> [Brief]: Please print only the top portion of the entries below, ending with the line that contains "p_0 = 1.20583e-22 cm^-3", exactly as written.

> [Entries provided]:
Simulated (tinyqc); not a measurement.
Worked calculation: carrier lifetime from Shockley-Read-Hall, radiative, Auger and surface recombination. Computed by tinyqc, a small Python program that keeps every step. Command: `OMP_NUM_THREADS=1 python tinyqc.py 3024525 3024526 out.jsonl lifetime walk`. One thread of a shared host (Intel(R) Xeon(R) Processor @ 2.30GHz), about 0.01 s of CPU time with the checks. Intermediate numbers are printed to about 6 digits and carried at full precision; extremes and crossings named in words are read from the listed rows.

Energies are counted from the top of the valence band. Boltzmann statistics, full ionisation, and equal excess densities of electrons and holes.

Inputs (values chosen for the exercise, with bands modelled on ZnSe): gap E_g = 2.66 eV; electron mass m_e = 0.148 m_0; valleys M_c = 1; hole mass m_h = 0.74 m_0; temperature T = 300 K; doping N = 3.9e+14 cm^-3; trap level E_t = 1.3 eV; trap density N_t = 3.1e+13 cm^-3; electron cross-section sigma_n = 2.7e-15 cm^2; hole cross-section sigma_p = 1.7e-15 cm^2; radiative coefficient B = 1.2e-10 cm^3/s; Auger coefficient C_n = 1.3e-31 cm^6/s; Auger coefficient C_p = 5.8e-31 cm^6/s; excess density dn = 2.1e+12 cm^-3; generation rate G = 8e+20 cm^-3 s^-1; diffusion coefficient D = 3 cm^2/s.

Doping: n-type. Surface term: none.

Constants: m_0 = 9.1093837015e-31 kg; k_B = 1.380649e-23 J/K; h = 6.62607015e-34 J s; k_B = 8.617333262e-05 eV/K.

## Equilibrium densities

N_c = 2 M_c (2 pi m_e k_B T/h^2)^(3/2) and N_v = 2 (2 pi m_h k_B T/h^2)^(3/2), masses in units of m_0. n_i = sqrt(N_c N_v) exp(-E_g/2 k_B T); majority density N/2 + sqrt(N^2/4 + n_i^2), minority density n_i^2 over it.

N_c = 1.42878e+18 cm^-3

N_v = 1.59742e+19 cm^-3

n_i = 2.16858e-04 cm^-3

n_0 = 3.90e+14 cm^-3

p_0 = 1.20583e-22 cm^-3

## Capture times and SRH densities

> [Response box]:
Simulated (tinyqc); not a measurement.
Worked calculation: carrier lifetime from Shockley-Read-Hall, radiative, Auger and surface recombination. Computed by tinyqc, a small Python program that keeps every step. Command: `OMP_NUM_THREADS=1 python tinyqc.py 3024525 3024526 out.jsonl lifetime walk`. One thread of a shared host (Intel(R) Xeon(R) Processor @ 2.30GHz), about 0.01 s of CPU time with the checks. Intermediate numbers are printed to about 6 digits and carried at full precision; extremes and crossings named in words are read from the listed rows.

Energies are counted from the top of the valence band. Boltzmann statistics, full ionisation, and equal excess densities of electrons and holes.

Inputs (values chosen for the exercise, with bands modelled on ZnSe): gap E_g = 2.66 eV; electron mass m_e = 0.148 m_0; valleys M_c = 1; hole mass m_h = 0.74 m_0; temperature T = 300 K; doping N = 3.9e+14 cm^-3; trap level E_t = 1.3 eV; trap density N_t = 3.1e+13 cm^-3; electron cross-section sigma_n = 2.7e-15 cm^2; hole cross-section sigma_p = 1.7e-15 cm^2; radiative coefficient B = 1.2e-10 cm^3/s; Auger coefficient C_n = 1.3e-31 cm^6/s; Auger coefficient C_p = 5.8e-31 cm^6/s; excess density dn = 2.1e+12 cm^-3; generation rate G = 8e+20 cm^-3 s^-1; diffusion coefficient D = 3 cm^2/s.

Doping: n-type. Surface term: none.

Constants: m_0 = 9.1093837015e-31 kg; k_B = 1.380649e-23 J/K; h = 6.62607015e-34 J s; k_B = 8.617333262e-05 eV/K.

## Equilibrium densities

N_c = 2 M_c (2 pi m_e k_B T/h^2)^(3/2) and N_v = 2 (2 pi m_h k_B T/h^2)^(3/2), masses in units of m_0. n_i = sqrt(N_c N_v) exp(-E_g/2 k_B T); majority density N/2 + sqrt(N^2/4 + n_i^2), minority density n_i^2 over it.

N_c = 1.42878e+18 cm^-3

N_v = 1.59742e+19 cm^-3

n_i = 2.16858e-04 cm^-3

n_0 = 3.90e+14 cm^-3

p_0 = 1.20583e-22 cm^-3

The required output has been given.